**Work instruction:** Set down the whole listing verbatim.

**Source data:**
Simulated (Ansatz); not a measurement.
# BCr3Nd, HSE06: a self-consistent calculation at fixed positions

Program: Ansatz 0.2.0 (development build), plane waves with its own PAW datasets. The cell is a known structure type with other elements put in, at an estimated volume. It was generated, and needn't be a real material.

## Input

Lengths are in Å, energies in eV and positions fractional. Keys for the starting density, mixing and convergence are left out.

**Written reply:**
Simulated (Ansatz); not a measurement.
# BCr3Nd, HSE06: a self-consistent calculation at fixed positions

Program: Ansatz 0.2.0 (development build), plane waves with its own PAW datasets. The cell is a known structure type with other elements put in, at an estimated volume. It was generated, and needn't be a real material.

## Input

Lengths are in Å, energies in eV and positions fractional. Keys for the starting density, mixing and convergence are left out.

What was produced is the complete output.